□ □ □

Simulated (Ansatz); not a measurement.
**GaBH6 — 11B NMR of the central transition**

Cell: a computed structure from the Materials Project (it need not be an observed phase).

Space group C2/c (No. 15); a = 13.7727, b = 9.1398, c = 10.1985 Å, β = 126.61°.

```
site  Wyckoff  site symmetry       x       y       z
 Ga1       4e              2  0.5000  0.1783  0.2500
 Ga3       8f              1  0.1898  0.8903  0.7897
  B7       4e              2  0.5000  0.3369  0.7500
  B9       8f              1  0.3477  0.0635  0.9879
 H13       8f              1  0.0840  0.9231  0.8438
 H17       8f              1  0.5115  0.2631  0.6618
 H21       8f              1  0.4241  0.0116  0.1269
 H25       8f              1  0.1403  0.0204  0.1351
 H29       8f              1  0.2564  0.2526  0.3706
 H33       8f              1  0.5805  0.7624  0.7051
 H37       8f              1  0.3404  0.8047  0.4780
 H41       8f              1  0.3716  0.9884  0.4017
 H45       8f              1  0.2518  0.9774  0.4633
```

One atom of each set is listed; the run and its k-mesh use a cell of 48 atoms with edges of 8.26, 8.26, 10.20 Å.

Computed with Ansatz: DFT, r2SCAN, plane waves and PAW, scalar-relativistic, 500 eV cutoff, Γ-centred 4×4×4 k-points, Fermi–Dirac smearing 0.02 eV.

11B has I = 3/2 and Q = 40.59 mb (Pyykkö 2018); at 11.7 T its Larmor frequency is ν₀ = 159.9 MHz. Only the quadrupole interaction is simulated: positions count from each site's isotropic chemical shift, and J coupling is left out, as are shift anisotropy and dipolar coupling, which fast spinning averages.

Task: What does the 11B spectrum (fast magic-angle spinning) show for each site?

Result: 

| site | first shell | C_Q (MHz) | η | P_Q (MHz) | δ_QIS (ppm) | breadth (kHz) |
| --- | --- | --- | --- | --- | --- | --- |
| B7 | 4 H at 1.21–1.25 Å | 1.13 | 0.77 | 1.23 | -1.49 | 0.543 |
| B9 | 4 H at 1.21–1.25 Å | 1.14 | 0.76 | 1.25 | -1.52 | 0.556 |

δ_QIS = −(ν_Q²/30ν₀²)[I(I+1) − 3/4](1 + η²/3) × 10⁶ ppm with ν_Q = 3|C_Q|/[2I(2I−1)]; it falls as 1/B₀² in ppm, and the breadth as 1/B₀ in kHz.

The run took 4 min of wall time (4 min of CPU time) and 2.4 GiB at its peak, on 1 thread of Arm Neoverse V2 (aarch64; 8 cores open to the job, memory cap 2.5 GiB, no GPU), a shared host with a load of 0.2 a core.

□ □ □

BRIEF:
Could you set down, word for word, only the lines above from the line with "-1.49 | 0.543 |" to the line with "δ_QIS = −(ν_Q²/30ν₀²)[I(I+1)", including both?

WRITTEN RESPONSE:
| B7 | 4 H at 1.21–1.25 Å | 1.13 | 0.77 | 1.23 | -1.49 | 0.543 |
| B9 | 4 H at 1.21–1.25 Å | 1.14 | 0.76 | 1.25 | -1.52 | 0.556 |

δ_QIS = −(ν_Q²/30ν₀²)[I(I+1) − 3/4](1 + η²/3) × 10⁶ ppm with ν_Q = 3|C_Q|/[2I(2I−1)]; it falls as 1/B₀² in ppm, and the breadth as 1/B₀ in kHz.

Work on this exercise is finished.